■ WORK ITEM
Please reproduce the entries below exactly, starting at the first line and ending with the line that holds "The cell holds".

┏━━

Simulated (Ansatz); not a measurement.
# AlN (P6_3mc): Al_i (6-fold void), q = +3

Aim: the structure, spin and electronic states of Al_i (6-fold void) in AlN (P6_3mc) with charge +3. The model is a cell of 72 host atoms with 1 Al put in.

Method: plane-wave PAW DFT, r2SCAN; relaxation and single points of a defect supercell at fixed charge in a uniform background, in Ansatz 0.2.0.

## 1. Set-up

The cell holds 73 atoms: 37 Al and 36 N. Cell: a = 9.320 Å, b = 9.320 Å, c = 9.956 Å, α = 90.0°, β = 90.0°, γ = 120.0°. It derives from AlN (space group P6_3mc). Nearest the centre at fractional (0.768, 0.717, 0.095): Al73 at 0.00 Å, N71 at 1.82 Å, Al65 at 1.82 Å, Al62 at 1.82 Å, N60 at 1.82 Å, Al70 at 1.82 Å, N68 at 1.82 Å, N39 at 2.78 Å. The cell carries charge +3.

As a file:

┗━━

■ WRITTEN ANSWER
Simulated (Ansatz); not a measurement.
# AlN (P6_3mc): Al_i (6-fold void), q = +3

Aim: the structure, spin and electronic states of Al_i (6-fold void) in AlN (P6_3mc) with charge +3. The model is a cell of 72 host atoms with 1 Al put in.

Method: plane-wave PAW DFT, r2SCAN; relaxation and single points of a defect supercell at fixed charge in a uniform background, in Ansatz 0.2.0.

## 1. Set-up

The cell holds 73 atoms: 37 Al and 36 N. Cell: a = 9.320 Å, b = 9.320 Å, c = 9.956 Å, α = 90.0°, β = 90.0°, γ = 120.0°. It derives from AlN (space group P6_3mc). Nearest the centre at fractional (0.768, 0.717, 0.095): Al73 at 0.00 Å, N71 at 1.82 Å, Al65 at 1.82 Å, Al62 at 1.82 Å, N60 at 1.82 Å, Al70 at 1.82 Å, N68 at 1.82 Å, N39 at 2.78 Å. The cell carries charge +3.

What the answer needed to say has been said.